▶ Information given
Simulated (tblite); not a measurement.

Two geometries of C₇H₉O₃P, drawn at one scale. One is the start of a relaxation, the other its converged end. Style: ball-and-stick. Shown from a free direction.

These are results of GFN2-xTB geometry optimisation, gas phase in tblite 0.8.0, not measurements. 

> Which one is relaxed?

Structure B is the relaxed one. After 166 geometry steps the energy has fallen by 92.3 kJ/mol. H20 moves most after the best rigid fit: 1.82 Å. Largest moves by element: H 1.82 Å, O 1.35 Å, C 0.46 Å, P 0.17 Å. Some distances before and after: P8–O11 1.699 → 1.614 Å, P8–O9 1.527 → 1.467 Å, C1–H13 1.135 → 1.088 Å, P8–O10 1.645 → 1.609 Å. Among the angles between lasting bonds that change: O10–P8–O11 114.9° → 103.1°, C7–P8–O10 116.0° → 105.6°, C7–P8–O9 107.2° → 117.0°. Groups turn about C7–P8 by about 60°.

▶ Assignment
Output every entry shown above, exactly.

▶ Response area
Simulated (tblite); not a measurement.

Two geometries of C₇H₉O₃P, drawn at one scale. One is the start of a relaxation, the other its converged end. Style: ball-and-stick. Shown from a free direction.

These are results of GFN2-xTB geometry optimisation, gas phase in tblite 0.8.0, not measurements. 

> Which one is relaxed?

Structure B is the relaxed one. After 166 geometry steps the energy has fallen by 92.3 kJ/mol. H20 moves most after the best rigid fit: 1.82 Å. Largest moves by element: H 1.82 Å, O 1.35 Å, C 0.46 Å, P 0.17 Å. Some distances before and after: P8–O11 1.699 → 1.614 Å, P8–O9 1.527 → 1.467 Å, C1–H13 1.135 → 1.088 Å, P8–O10 1.645 → 1.609 Å. Among the angles between lasting bonds that change: O10–P8–O11 114.9° → 103.1°, C7–P8–O10 116.0° → 105.6°, C7–P8–O9 107.2° → 117.0°. Groups turn about C7–P8 by about 60°.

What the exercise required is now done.